→ BRIEF:
Here is a block of entries. Write out its lines exactly, from the first through the one containing "## Step 1: The structure".

→ RECORDS PROVIDED:
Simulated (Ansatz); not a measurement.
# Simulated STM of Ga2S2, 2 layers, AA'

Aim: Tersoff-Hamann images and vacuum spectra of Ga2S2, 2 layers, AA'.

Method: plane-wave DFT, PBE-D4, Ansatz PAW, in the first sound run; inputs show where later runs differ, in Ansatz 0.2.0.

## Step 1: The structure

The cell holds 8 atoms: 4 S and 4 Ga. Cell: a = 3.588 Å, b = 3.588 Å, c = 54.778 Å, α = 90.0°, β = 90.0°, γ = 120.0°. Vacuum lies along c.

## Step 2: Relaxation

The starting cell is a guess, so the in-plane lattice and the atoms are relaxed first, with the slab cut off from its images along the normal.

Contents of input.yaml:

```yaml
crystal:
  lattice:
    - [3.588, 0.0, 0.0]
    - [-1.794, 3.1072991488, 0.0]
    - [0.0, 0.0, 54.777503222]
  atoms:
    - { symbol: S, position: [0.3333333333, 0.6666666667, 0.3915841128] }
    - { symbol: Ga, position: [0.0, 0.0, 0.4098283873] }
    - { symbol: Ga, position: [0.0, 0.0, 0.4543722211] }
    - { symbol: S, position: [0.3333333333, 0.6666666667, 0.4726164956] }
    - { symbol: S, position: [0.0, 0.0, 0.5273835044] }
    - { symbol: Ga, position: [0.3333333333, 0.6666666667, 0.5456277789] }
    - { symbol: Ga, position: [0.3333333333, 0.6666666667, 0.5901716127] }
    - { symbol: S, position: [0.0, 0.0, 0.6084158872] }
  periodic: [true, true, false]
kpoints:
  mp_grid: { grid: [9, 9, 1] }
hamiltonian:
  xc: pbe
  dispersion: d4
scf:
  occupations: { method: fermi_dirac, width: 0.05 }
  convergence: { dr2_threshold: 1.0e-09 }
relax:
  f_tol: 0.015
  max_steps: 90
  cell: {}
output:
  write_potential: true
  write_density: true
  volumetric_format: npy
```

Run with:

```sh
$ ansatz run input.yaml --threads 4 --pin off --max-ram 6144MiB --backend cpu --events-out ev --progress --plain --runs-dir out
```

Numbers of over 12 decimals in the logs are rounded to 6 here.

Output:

→ RESULT:
Simulated (Ansatz); not a measurement.
# Simulated STM of Ga2S2, 2 layers, AA'

Aim: Tersoff-Hamann images and vacuum spectra of Ga2S2, 2 layers, AA'.

Method: plane-wave DFT, PBE-D4, Ansatz PAW, in the first sound run; inputs show where later runs differ, in Ansatz 0.2.0.

## Step 1: The structure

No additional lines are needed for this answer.